**Supplied entries:**
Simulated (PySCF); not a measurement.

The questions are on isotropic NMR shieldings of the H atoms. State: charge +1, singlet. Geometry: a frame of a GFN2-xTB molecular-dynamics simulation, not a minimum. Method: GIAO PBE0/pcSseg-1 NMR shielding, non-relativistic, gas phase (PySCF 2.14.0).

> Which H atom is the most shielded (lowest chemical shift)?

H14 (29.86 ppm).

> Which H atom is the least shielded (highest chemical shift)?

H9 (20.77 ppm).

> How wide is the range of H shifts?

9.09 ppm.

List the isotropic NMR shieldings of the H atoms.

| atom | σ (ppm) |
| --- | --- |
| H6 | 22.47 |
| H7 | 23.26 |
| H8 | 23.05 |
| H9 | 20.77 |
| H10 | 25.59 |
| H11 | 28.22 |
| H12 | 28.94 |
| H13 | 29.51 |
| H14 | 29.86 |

**Work instruction:**
Copy the data word for word.

**Exercise solution:**
Simulated (PySCF); not a measurement.

The questions are on isotropic NMR shieldings of the H atoms. State: charge +1, singlet. Geometry: a frame of a GFN2-xTB molecular-dynamics simulation, not a minimum. Method: GIAO PBE0/pcSseg-1 NMR shielding, non-relativistic, gas phase (PySCF 2.14.0).

> Which H atom is the most shielded (lowest chemical shift)?

H14 (29.86 ppm).

> Which H atom is the least shielded (highest chemical shift)?

H9 (20.77 ppm).

> How wide is the range of H shifts?

9.09 ppm.

List the isotropic NMR shieldings of the H atoms.

| atom | σ (ppm) |
| --- | --- |
| H6 | 22.47 |
| H7 | 23.26 |
| H8 | 23.05 |
| H9 | 20.77 |
| H10 | 25.59 |
| H11 | 28.22 |
| H12 | 28.94 |
| H13 | 29.51 |
| H14 | 29.86 |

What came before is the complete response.